▬▬▬▬▬▬▬▬▬▬

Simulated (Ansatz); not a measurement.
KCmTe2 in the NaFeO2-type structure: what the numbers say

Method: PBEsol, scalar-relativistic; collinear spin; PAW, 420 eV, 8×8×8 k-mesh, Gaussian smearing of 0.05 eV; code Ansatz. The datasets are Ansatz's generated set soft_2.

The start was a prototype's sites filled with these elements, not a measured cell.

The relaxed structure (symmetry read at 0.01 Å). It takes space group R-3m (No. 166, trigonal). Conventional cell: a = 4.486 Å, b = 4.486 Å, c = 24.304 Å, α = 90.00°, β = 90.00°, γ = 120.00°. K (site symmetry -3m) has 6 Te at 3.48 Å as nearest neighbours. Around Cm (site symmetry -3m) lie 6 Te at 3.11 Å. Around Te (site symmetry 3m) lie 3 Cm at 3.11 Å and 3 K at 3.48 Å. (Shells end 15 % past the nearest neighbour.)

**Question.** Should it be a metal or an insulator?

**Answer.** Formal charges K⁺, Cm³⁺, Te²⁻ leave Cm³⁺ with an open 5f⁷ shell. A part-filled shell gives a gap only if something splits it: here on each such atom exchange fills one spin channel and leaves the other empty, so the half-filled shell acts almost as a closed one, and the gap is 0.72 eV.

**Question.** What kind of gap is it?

▬▬▬▬▬▬▬▬▬▬

- Action item
Whatever the number of entries above, each one is to be copied exactly.

- Exercise result
Simulated (Ansatz); not a measurement.
KCmTe2 in the NaFeO2-type structure: what the numbers say

Method: PBEsol, scalar-relativistic; collinear spin; PAW, 420 eV, 8×8×8 k-mesh, Gaussian smearing of 0.05 eV; code Ansatz. The datasets are Ansatz's generated set soft_2.

The start was a prototype's sites filled with these elements, not a measured cell.

The relaxed structure (symmetry read at 0.01 Å). It takes space group R-3m (No. 166, trigonal). Conventional cell: a = 4.486 Å, b = 4.486 Å, c = 24.304 Å, α = 90.00°, β = 90.00°, γ = 120.00°. K (site symmetry -3m) has 6 Te at 3.48 Å as nearest neighbours. Around Cm (site symmetry -3m) lie 6 Te at 3.11 Å. Around Te (site symmetry 3m) lie 3 Cm at 3.11 Å and 3 K at 3.48 Å. (Shells end 15 % past the nearest neighbour.)

**Question.** Should it be a metal or an insulator?

**Answer.** Formal charges K⁺, Cm³⁺, Te²⁻ leave Cm³⁺ with an open 5f⁷ shell. A part-filled shell gives a gap only if something splits it: here on each such atom exchange fills one spin channel and leaves the other empty, so the half-filled shell acts almost as a closed one, and the gap is 0.72 eV.

**Question.** What kind of gap is it?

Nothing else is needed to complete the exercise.